§ Records provided:
+++++

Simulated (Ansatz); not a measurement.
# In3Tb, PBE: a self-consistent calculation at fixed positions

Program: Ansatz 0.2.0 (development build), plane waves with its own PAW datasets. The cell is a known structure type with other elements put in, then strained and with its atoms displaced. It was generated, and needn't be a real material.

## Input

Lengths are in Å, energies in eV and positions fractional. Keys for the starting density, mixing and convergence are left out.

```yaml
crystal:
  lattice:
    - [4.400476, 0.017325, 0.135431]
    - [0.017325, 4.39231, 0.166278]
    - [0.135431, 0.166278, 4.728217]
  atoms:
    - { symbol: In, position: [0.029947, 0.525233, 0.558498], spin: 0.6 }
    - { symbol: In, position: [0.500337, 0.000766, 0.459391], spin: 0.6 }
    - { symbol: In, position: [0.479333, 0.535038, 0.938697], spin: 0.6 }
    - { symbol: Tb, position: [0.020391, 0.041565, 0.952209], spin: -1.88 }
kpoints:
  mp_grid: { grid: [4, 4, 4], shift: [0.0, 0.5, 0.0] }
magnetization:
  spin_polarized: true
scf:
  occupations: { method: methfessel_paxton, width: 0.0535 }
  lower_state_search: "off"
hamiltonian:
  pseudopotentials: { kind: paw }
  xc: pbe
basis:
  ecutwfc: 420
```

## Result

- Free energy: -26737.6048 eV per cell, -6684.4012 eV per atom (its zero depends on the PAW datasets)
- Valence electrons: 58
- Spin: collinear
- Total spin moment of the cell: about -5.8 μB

+++++

§ Brief:
The answer should be the full listing, repeated without any change.

§ Reply:
Simulated (Ansatz); not a measurement.
# In3Tb, PBE: a self-consistent calculation at fixed positions

Program: Ansatz 0.2.0 (development build), plane waves with its own PAW datasets. The cell is a known structure type with other elements put in, then strained and with its atoms displaced. It was generated, and needn't be a real material.

## Input

Lengths are in Å, energies in eV and positions fractional. Keys for the starting density, mixing and convergence are left out.

```yaml
crystal:
  lattice:
    - [4.400476, 0.017325, 0.135431]
    - [0.017325, 4.39231, 0.166278]
    - [0.135431, 0.166278, 4.728217]
  atoms:
    - { symbol: In, position: [0.029947, 0.525233, 0.558498], spin: 0.6 }
    - { symbol: In, position: [0.500337, 0.000766, 0.459391], spin: 0.6 }
    - { symbol: In, position: [0.479333, 0.535038, 0.938697], spin: 0.6 }
    - { symbol: Tb, position: [0.020391, 0.041565, 0.952209], spin: -1.88 }
kpoints:
  mp_grid: { grid: [4, 4, 4], shift: [0.0, 0.5, 0.0] }
magnetization:
  spin_polarized: true
scf:
  occupations: { method: methfessel_paxton, width: 0.0535 }
  lower_state_search: "off"
hamiltonian:
  pseudopotentials: { kind: paw }
  xc: pbe
basis:
  ecutwfc: 420
```

## Result

- Free energy: -26737.6048 eV per cell, -6684.4012 eV per atom (its zero depends on the PAW datasets)
- Valence electrons: 58
- Spin: collinear
- Total spin moment of the cell: about -5.8 μB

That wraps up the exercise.